BRIEF: Once you reach the line containing "Question: What does" in the data below, restate each line word for word up to and including the one containing "Answer: PBE: the".

GIVEN DATA:
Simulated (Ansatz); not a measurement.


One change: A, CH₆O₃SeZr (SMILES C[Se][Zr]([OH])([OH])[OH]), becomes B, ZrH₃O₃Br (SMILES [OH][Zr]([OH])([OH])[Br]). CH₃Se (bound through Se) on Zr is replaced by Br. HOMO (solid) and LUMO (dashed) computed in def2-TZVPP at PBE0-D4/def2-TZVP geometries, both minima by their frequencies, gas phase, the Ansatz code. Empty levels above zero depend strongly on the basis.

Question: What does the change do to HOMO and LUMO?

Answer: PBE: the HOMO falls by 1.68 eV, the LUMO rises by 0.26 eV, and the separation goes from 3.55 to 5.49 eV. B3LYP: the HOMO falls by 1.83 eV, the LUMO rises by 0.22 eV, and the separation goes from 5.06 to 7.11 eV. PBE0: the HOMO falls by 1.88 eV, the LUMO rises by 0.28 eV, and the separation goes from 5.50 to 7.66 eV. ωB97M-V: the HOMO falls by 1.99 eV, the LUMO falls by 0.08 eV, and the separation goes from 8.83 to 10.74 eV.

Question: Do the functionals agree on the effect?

REPLY:
Question: What does the change do to HOMO and LUMO?

Answer: PBE: the HOMO falls by 1.68 eV, the LUMO rises by 0.26 eV, and the separation goes from 3.55 to 5.49 eV. B3LYP: the HOMO falls by 1.83 eV, the LUMO rises by 0.22 eV, and the separation goes from 5.06 to 7.11 eV. PBE0: the HOMO falls by 1.88 eV, the LUMO rises by 0.28 eV, and the separation goes from 5.50 to 7.66 eV. ωB97M-V: the HOMO falls by 1.99 eV, the LUMO falls by 0.08 eV, and the separation goes from 8.83 to 10.74 eV.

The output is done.